=-=-=-=-=

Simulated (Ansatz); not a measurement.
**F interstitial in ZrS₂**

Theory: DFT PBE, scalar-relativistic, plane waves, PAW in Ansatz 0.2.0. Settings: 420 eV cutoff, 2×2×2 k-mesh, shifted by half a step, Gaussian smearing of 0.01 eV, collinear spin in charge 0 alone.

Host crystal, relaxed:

=-=-=-=-=

Please copy each line above exactly as written.

Simulated (Ansatz); not a measurement.
**F interstitial in ZrS₂**

Theory: DFT PBE, scalar-relativistic, plane waves, PAW in Ansatz 0.2.0. Settings: 420 eV cutoff, 2×2×2 k-mesh, shifted by half a step, Gaussian smearing of 0.01 eV, collinear spin in charge 0 alone.

Host crystal, relaxed:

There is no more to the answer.